**Work task:** Return all of the material exactly; no line may be dropped.

**Entries provided:**

== Segment start ==

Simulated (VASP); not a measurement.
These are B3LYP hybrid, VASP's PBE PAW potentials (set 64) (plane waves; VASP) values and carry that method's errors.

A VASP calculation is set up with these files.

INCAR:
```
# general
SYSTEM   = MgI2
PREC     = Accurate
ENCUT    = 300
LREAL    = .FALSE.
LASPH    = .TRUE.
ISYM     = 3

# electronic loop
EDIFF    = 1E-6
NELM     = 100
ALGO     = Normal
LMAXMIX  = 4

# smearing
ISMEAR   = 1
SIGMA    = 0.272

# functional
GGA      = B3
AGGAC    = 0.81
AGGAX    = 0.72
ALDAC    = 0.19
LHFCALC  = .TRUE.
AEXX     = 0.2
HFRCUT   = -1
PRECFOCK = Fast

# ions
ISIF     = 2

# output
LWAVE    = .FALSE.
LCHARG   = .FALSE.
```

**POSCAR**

== Segment end ==

**Exercise solution:**
Simulated (VASP); not a measurement.
These are B3LYP hybrid, VASP's PBE PAW potentials (set 64) (plane waves; VASP) values and carry that method's errors.

A VASP calculation is set up with these files.

INCAR:
```
# general
SYSTEM   = MgI2
PREC     = Accurate
ENCUT    = 300
LREAL    = .FALSE.
LASPH    = .TRUE.
ISYM     = 3

# electronic loop
EDIFF    = 1E-6
NELM     = 100
ALGO     = Normal
LMAXMIX  = 4

# smearing
ISMEAR   = 1
SIGMA    = 0.272

# functional
GGA      = B3
AGGAC    = 0.81
AGGAX    = 0.72
ALDAC    = 0.19
LHFCALC  = .TRUE.
AEXX     = 0.2
HFRCUT   = -1
PRECFOCK = Fast

# ions
ISIF     = 2

# output
LWAVE    = .FALSE.
LCHARG   = .FALSE.
```

**POSCAR**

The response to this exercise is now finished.